Extracted entries:
------

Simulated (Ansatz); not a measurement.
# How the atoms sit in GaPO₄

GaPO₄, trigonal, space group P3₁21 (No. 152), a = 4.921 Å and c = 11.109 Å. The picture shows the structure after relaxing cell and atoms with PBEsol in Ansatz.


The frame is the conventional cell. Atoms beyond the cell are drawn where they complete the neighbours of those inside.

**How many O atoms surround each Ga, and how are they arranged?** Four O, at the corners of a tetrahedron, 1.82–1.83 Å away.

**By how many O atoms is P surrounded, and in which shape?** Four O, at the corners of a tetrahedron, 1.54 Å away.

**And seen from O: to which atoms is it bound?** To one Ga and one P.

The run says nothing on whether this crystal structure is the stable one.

------

Work request:
A verbatim copy of the records above should be returned.

Response box:
Simulated (Ansatz); not a measurement.
# How the atoms sit in GaPO₄

GaPO₄, trigonal, space group P3₁21 (No. 152), a = 4.921 Å and c = 11.109 Å. The picture shows the structure after relaxing cell and atoms with PBEsol in Ansatz.


The frame is the conventional cell. Atoms beyond the cell are drawn where they complete the neighbours of those inside.

**How many O atoms surround each Ga, and how are they arranged?** Four O, at the corners of a tetrahedron, 1.82–1.83 Å away.

**By how many O atoms is P surrounded, and in which shape?** Four O, at the corners of a tetrahedron, 1.54 Å away.

**And seen from O: to which atoms is it bound?** To one Ga and one P.

The run says nothing on whether this crystal structure is the stable one.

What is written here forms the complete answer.